● Data listing:

··········

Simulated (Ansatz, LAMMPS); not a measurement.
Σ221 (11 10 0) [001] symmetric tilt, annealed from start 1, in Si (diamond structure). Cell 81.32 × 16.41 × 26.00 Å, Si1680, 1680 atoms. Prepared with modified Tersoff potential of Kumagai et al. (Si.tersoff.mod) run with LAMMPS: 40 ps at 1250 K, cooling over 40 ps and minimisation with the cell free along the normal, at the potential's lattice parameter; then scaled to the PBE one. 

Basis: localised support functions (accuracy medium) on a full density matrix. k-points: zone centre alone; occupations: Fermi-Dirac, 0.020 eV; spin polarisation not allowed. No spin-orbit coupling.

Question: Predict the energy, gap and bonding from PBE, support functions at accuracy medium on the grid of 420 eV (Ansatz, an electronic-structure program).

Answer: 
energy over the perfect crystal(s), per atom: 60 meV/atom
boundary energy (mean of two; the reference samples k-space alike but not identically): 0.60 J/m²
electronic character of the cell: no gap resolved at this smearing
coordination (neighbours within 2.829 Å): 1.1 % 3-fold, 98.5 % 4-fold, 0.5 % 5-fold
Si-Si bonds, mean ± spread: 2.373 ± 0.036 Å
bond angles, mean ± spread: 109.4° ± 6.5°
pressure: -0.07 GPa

··········

● Requirement:
Copy only this part of the entries above: the line with "boundary energy (mean", the line with "bond angles, mean ± spread: 109.4° ± 6.5°", and the lines between, all exactly as written.

● Expected answer:
boundary energy (mean of two; the reference samples k-space alike but not identically): 0.60 J/m²
electronic character of the cell: no gap resolved at this smearing
coordination (neighbours within 2.829 Å): 1.1 % 3-fold, 98.5 % 4-fold, 0.5 % 5-fold
Si-Si bonds, mean ± spread: 2.373 ± 0.036 Å
bond angles, mean ± spread: 109.4° ± 6.5°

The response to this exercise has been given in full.